Work task:
Each line below should be restated word for word.

[Opening Records provided section]

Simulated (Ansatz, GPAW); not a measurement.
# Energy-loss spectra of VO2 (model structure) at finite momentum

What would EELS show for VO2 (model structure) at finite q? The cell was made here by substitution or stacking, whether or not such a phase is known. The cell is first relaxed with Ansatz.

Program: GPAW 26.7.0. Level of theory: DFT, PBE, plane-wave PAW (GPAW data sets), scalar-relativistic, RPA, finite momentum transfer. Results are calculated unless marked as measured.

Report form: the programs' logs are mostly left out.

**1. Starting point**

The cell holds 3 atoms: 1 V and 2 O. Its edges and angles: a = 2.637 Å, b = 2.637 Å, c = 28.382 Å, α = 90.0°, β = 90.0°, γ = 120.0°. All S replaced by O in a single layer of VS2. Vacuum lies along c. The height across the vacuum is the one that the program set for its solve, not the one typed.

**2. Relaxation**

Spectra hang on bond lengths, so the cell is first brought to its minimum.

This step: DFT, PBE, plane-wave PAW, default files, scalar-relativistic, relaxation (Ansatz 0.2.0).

[Closing Records provided section]

Task solution:
Simulated (Ansatz, GPAW); not a measurement.
# Energy-loss spectra of VO2 (model structure) at finite momentum

What would EELS show for VO2 (model structure) at finite q? The cell was made here by substitution or stacking, whether or not such a phase is known. The cell is first relaxed with Ansatz.

Program: GPAW 26.7.0. Level of theory: DFT, PBE, plane-wave PAW (GPAW data sets), scalar-relativistic, RPA, finite momentum transfer. Results are calculated unless marked as measured.

Report form: the programs' logs are mostly left out.

**1. Starting point**

The cell holds 3 atoms: 1 V and 2 O. Its edges and angles: a = 2.637 Å, b = 2.637 Å, c = 28.382 Å, α = 90.0°, β = 90.0°, γ = 120.0°. All S replaced by O in a single layer of VS2. Vacuum lies along c. The height across the vacuum is the one that the program set for its solve, not the one typed.

**2. Relaxation**

Spectra hang on bond lengths, so the cell is first brought to its minimum.

This step: DFT, PBE, plane-wave PAW, default files, scalar-relativistic, relaxation (Ansatz 0.2.0).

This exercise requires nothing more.